# REQUIRED ACTION
Retype everything in the listing, leaving each line exactly as it is.

# SUPPLIED ENTRIES
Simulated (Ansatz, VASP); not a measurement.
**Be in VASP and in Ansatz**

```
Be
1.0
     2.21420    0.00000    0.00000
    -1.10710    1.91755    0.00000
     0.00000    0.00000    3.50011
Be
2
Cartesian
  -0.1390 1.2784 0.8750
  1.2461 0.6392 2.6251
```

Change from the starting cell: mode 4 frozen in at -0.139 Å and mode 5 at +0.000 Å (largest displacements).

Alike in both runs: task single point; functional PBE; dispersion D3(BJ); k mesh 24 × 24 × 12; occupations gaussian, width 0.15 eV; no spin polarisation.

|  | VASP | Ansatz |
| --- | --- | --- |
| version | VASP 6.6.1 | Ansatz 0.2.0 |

# WRITTEN ANSWER
Simulated (Ansatz, VASP); not a measurement.
**Be in VASP and in Ansatz**

```
Be
1.0
     2.21420    0.00000    0.00000
    -1.10710    1.91755    0.00000
     0.00000    0.00000    3.50011
Be
2
Cartesian
  -0.1390 1.2784 0.8750
  1.2461 0.6392 2.6251
```

Change from the starting cell: mode 4 frozen in at -0.139 Å and mode 5 at +0.000 Å (largest displacements).

Alike in both runs: task single point; functional PBE; dispersion D3(BJ); k mesh 24 × 24 × 12; occupations gaussian, width 0.15 eV; no spin polarisation.

|  | VASP | Ansatz |
| --- | --- | --- |
| version | VASP 6.6.1 | Ansatz 0.2.0 |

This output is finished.